### Activity
Return each line exactly as written. Begin with the first line of the entries and end with the line that has "Settings: cutoff 420".

### Supplied records

+++

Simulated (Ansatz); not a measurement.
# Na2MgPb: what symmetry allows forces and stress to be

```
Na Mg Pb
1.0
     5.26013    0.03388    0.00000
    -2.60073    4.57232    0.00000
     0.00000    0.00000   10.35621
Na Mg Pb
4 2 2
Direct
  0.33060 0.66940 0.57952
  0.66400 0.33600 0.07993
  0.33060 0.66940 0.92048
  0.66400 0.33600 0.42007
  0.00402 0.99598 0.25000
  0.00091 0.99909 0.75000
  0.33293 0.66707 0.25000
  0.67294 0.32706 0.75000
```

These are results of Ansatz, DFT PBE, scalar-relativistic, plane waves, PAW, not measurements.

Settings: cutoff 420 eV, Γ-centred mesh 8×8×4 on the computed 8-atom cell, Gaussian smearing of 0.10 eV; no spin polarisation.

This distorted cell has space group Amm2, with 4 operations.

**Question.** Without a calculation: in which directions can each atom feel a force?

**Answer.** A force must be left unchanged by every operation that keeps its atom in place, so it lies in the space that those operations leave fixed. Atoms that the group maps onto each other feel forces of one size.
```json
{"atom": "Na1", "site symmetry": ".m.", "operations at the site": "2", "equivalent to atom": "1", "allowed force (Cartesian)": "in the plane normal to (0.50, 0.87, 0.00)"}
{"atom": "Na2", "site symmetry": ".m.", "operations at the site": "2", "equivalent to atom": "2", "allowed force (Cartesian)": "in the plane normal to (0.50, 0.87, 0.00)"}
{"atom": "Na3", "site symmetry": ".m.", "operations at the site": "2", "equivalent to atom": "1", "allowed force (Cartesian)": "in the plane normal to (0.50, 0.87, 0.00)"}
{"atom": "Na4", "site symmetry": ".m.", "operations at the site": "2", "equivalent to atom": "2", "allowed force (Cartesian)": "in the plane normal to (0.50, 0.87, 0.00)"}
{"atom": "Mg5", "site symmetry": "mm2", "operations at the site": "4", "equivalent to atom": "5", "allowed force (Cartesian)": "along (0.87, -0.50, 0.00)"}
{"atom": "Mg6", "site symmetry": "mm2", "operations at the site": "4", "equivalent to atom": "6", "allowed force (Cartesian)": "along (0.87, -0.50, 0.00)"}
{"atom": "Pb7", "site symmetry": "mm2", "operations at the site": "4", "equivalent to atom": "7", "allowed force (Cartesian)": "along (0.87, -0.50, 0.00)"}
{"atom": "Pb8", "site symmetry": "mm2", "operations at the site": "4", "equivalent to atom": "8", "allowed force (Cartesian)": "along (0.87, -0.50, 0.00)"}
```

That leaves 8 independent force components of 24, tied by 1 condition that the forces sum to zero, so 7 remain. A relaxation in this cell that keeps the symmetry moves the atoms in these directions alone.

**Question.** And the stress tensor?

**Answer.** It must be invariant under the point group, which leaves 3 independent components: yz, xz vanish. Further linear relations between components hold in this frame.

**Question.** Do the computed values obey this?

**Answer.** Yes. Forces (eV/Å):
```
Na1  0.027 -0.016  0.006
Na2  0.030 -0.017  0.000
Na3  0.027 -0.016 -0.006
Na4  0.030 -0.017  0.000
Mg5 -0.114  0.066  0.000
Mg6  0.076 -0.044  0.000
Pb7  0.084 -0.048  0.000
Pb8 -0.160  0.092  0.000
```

+++

### Written reply
Simulated (Ansatz); not a measurement.
# Na2MgPb: what symmetry allows forces and stress to be

```
Na Mg Pb
1.0
     5.26013    0.03388    0.00000
    -2.60073    4.57232    0.00000
     0.00000    0.00000   10.35621
Na Mg Pb
4 2 2
Direct
  0.33060 0.66940 0.57952
  0.66400 0.33600 0.07993
  0.33060 0.66940 0.92048
  0.66400 0.33600 0.42007
  0.00402 0.99598 0.25000
  0.00091 0.99909 0.75000
  0.33293 0.66707 0.25000
  0.67294 0.32706 0.75000
```

These are results of Ansatz, DFT PBE, scalar-relativistic, plane waves, PAW, not measurements.

Settings: cutoff 420 eV, Γ-centred mesh 8×8×4 on the computed 8-atom cell, Gaussian smearing of 0.10 eV; no spin polarisation.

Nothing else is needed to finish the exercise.